━━ Entries provided

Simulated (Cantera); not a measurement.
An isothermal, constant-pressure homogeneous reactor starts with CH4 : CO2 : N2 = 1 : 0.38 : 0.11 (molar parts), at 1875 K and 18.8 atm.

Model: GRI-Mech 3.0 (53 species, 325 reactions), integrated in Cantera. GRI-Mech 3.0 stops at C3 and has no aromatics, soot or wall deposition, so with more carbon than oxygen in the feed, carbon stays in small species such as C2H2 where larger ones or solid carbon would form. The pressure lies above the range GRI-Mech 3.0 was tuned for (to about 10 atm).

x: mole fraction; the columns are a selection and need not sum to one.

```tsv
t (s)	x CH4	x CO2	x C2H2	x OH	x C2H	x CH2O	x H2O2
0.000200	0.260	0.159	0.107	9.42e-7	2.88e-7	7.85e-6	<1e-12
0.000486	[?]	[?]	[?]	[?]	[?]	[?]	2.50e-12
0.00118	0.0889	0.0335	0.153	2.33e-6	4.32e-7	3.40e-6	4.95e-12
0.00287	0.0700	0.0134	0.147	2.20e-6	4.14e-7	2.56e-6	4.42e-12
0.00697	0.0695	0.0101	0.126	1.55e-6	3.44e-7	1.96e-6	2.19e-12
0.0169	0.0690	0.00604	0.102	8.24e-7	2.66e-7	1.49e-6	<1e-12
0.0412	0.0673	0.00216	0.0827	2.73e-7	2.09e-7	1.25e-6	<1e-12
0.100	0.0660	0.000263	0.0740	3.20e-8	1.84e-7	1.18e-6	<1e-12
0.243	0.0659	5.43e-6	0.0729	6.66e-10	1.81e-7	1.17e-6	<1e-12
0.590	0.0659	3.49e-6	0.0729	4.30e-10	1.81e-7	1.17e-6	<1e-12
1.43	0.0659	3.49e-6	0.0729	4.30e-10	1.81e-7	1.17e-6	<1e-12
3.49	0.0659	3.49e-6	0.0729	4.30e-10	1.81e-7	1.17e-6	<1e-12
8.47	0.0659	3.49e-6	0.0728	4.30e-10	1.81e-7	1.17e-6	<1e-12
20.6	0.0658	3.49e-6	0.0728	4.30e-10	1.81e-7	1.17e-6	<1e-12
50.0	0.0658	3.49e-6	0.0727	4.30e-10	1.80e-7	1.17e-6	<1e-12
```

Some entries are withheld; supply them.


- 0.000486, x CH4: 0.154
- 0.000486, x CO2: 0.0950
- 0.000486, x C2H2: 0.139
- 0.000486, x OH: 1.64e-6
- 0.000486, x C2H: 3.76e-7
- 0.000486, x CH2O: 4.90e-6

━━━━

#### [Work item]
Everything from the first line of the data through the line containing "An isothermal, constant-pressure" should be echoed exactly. Add nothing.

#### [Expected answer]
Simulated (Cantera); not a measurement.
An isothermal, constant-pressure homogeneous reactor starts with CH4 : CO2 : N2 = 1 : 0.38 : 0.11 (molar parts), at 1875 K and 18.8 atm.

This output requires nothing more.